__Task item__:
The line containing "Aim: change settings" marks the end: quote every line from the start of the records below through it, word for word.

__Data__:
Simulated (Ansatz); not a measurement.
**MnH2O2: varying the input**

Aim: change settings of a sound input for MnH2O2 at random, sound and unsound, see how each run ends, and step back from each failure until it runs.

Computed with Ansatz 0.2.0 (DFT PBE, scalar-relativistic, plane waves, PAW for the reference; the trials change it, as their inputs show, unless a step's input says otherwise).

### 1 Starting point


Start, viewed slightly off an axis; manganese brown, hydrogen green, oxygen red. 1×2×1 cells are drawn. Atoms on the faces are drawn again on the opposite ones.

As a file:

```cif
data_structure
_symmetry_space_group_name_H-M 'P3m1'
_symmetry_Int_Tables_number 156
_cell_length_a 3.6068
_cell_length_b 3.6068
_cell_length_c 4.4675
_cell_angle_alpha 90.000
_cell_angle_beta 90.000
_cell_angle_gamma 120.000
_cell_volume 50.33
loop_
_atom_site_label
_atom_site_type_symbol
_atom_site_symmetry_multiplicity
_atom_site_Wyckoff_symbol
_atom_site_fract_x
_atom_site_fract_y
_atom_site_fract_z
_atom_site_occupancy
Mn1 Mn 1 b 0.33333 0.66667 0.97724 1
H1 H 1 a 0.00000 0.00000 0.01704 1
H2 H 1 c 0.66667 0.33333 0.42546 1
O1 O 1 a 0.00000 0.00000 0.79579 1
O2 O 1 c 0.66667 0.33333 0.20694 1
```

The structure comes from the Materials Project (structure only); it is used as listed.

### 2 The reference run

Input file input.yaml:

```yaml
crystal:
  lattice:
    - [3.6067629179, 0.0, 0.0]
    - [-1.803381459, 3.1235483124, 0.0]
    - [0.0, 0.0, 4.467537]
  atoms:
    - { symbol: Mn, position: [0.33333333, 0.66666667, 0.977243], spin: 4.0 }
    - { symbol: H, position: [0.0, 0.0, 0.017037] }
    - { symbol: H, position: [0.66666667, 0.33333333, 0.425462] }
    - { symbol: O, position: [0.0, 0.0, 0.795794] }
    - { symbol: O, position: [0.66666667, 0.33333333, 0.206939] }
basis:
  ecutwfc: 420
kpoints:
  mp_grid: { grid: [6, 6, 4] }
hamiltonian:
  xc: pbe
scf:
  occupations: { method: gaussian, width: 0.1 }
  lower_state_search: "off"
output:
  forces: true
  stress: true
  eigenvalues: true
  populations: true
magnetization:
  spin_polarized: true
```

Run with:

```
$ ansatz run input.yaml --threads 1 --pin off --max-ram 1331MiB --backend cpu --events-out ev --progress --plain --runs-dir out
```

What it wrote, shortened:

__Your solution__:
Simulated (Ansatz); not a measurement.
**MnH2O2: varying the input**

Aim: change settings of a sound input for MnH2O2 at random, sound and unsound, see how each run ends, and step back from each failure until it runs.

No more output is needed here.